**DATA RECORDS**
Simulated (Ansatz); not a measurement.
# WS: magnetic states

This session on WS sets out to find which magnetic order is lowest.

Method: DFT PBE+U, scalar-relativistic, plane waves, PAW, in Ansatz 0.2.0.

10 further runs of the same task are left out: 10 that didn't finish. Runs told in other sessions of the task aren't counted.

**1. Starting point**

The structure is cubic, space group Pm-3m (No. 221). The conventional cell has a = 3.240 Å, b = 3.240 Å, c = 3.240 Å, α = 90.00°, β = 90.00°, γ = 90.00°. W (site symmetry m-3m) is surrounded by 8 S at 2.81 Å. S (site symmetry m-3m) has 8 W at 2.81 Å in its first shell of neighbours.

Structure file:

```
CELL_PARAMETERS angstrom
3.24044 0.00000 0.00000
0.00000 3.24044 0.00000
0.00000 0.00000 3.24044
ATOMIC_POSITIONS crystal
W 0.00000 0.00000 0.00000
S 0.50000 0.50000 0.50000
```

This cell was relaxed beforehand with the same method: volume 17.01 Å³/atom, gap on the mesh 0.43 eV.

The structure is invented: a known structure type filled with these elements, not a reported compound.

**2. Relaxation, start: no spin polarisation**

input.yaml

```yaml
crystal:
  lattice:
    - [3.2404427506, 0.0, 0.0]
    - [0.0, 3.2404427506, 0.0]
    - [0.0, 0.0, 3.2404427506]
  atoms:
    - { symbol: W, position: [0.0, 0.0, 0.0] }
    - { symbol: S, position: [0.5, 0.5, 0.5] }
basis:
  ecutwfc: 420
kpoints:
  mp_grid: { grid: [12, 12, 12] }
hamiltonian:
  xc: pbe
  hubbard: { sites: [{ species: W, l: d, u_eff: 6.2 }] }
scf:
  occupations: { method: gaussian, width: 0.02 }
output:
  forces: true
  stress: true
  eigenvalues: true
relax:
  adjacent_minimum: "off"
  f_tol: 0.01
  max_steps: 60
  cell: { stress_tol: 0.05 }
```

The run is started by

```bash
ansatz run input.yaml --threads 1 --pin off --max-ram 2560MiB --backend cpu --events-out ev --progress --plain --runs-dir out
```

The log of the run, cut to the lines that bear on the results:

**ASSIGNMENT**
Beginning of the records through the line with "Method: DFT PBE+U, scalar-relativistic, plane": return that span exactly and stop there.

**WORKED SOLUTION**
Simulated (Ansatz); not a measurement.
# WS: magnetic states

This session on WS sets out to find which magnetic order is lowest.

Method: DFT PBE+U, scalar-relativistic, plane waves, PAW, in Ansatz 0.2.0.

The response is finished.